**RECORDED INFORMATION**
....
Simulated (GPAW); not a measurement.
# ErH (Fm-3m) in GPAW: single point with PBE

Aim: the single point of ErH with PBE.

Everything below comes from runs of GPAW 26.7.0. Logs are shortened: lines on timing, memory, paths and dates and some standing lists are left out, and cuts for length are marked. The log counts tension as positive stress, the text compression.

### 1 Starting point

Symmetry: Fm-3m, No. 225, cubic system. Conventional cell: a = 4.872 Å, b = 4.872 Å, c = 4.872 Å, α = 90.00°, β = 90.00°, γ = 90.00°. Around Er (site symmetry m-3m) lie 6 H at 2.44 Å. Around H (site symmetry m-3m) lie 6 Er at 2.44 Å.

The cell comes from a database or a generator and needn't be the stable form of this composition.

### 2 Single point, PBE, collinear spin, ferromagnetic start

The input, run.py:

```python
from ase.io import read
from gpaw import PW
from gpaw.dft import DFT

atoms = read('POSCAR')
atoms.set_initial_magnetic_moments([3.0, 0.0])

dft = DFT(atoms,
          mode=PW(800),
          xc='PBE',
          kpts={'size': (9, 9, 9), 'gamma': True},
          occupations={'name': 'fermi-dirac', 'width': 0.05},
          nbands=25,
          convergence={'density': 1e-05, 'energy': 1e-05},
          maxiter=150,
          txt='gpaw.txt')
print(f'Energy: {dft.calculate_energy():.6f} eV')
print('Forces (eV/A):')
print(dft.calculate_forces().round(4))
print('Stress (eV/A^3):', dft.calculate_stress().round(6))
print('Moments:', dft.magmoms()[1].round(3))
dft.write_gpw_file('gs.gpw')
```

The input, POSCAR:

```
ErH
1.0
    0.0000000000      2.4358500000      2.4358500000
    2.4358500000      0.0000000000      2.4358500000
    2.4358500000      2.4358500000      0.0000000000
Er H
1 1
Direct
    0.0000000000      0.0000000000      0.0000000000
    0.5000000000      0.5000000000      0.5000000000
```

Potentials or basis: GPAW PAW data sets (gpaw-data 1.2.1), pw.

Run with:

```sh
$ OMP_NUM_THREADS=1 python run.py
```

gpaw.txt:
....

**ASSIGNED TASK**
With the line that has "# ErH (Fm-3m) in GPAW: single point with PBE" as the first and the line that has "Aim: the single point of ErH with PBE." as the last, repeat exactly that run of lines above and no more.

**ANSWER AREA**
# ErH (Fm-3m) in GPAW: single point with PBE

Aim: the single point of ErH with PBE.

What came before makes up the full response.